→ REQUIRED ACTION:
Copy out exactly the lines below that run from the one holding "Potentials or basis: VASP" to the one holding "0.22 | -0.001 |", keeping both of those lines and no others.

→ INFORMATION SHOWN:
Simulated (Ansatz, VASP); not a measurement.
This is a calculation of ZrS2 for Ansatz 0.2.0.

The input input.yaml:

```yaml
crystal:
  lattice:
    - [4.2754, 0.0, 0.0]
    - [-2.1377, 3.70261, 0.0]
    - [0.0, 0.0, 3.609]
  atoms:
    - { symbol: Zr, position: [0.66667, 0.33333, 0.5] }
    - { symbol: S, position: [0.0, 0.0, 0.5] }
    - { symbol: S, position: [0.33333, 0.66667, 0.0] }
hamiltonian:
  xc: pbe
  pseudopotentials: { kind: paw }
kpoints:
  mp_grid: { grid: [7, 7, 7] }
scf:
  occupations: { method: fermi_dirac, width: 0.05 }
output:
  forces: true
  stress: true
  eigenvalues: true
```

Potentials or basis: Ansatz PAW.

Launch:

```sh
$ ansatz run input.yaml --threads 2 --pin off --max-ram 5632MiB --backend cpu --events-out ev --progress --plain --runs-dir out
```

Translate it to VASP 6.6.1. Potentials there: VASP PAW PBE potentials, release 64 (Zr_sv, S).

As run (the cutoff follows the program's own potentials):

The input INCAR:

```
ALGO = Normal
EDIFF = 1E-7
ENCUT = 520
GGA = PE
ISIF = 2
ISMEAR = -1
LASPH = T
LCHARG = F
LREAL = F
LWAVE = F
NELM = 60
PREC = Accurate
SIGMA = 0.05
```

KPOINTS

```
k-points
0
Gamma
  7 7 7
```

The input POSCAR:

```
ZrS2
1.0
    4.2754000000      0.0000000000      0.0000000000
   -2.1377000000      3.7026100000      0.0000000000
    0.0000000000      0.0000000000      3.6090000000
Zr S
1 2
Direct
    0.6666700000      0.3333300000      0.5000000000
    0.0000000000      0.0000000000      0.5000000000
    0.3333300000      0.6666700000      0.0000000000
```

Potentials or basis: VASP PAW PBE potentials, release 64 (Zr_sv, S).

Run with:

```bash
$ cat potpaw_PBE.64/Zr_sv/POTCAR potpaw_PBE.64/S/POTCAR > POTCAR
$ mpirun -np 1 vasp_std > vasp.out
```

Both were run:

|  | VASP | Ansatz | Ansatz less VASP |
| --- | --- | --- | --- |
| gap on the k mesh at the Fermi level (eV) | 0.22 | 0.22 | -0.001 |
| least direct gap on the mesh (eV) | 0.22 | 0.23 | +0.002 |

→ TASK SOLUTION:
Potentials or basis: VASP PAW PBE potentials, release 64 (Zr_sv, S).

Run with:

```bash
$ cat potpaw_PBE.64/Zr_sv/POTCAR potpaw_PBE.64/S/POTCAR > POTCAR
$ mpirun -np 1 vasp_std > vasp.out
```

Both were run:

|  | VASP | Ansatz | Ansatz less VASP |
| --- | --- | --- | --- |
| gap on the k mesh at the Fermi level (eV) | 0.22 | 0.22 | -0.001 |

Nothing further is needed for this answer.